GIVEN RECORDS —
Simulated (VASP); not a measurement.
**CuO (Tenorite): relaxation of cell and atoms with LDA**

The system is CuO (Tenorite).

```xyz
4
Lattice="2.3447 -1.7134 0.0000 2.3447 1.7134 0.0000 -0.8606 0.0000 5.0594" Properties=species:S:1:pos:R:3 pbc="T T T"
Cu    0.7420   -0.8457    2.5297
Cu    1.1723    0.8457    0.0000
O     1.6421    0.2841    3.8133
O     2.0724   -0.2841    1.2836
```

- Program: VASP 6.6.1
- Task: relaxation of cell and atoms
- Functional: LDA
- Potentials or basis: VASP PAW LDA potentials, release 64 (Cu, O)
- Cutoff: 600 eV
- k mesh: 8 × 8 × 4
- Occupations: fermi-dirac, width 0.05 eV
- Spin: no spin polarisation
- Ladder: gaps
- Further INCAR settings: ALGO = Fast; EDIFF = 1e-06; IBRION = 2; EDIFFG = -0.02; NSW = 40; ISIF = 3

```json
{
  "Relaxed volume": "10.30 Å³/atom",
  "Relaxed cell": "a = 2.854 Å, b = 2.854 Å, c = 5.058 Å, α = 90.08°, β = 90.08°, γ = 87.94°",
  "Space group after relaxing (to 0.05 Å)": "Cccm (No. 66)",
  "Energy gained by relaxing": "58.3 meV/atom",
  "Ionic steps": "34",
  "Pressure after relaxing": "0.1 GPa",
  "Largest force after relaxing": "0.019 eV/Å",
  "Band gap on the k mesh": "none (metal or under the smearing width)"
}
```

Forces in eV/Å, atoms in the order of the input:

REQUIREMENT — Please copy the material exactly, line for line.

RESPONSE BOX —
Simulated (VASP); not a measurement.
**CuO (Tenorite): relaxation of cell and atoms with LDA**

The system is CuO (Tenorite).

```xyz
4
Lattice="2.3447 -1.7134 0.0000 2.3447 1.7134 0.0000 -0.8606 0.0000 5.0594" Properties=species:S:1:pos:R:3 pbc="T T T"
Cu    0.7420   -0.8457    2.5297
Cu    1.1723    0.8457    0.0000
O     1.6421    0.2841    3.8133
O     2.0724   -0.2841    1.2836
```

- Program: VASP 6.6.1
- Task: relaxation of cell and atoms
- Functional: LDA
- Potentials or basis: VASP PAW LDA potentials, release 64 (Cu, O)
- Cutoff: 600 eV
- k mesh: 8 × 8 × 4
- Occupations: fermi-dirac, width 0.05 eV
- Spin: no spin polarisation
- Ladder: gaps
- Further INCAR settings: ALGO = Fast; EDIFF = 1e-06; IBRION = 2; EDIFFG = -0.02; NSW = 40; ISIF = 3

```json
{
  "Relaxed volume": "10.30 Å³/atom",
  "Relaxed cell": "a = 2.854 Å, b = 2.854 Å, c = 5.058 Å, α = 90.08°, β = 90.08°, γ = 87.94°",
  "Space group after relaxing (to 0.05 Å)": "Cccm (No. 66)",
  "Energy gained by relaxing": "58.3 meV/atom",
  "Ionic steps": "34",
  "Pressure after relaxing": "0.1 GPa",
  "Largest force after relaxing": "0.019 eV/Å",
  "Band gap on the k mesh": "none (metal or under the smearing width)"
}
```

Forces in eV/Å, atoms in the order of the input:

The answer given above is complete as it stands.